• • •
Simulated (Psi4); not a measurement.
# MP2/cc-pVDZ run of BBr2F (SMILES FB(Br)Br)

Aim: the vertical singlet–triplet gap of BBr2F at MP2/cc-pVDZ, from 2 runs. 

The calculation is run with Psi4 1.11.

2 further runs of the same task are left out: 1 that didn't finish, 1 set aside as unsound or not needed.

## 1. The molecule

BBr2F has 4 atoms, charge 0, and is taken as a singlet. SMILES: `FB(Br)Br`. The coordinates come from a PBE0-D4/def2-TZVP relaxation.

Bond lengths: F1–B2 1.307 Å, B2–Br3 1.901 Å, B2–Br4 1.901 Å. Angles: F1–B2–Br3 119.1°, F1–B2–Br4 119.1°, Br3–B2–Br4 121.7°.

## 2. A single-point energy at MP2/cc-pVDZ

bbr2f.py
• • •

Exact copies of all the records are to be printed.

Simulated (Psi4); not a measurement.
# MP2/cc-pVDZ run of BBr2F (SMILES FB(Br)Br)

Aim: the vertical singlet–triplet gap of BBr2F at MP2/cc-pVDZ, from 2 runs. 

The calculation is run with Psi4 1.11.

2 further runs of the same task are left out: 1 that didn't finish, 1 set aside as unsound or not needed.

## 1. The molecule

BBr2F has 4 atoms, charge 0, and is taken as a singlet. SMILES: `FB(Br)Br`. The coordinates come from a PBE0-D4/def2-TZVP relaxation.

Bond lengths: F1–B2 1.307 Å, B2–Br3 1.901 Å, B2–Br4 1.901 Å. Angles: F1–B2–Br3 119.1°, F1–B2–Br4 119.1°, Br3–B2–Br4 121.7°.

## 2. A single-point energy at MP2/cc-pVDZ

bbr2f.py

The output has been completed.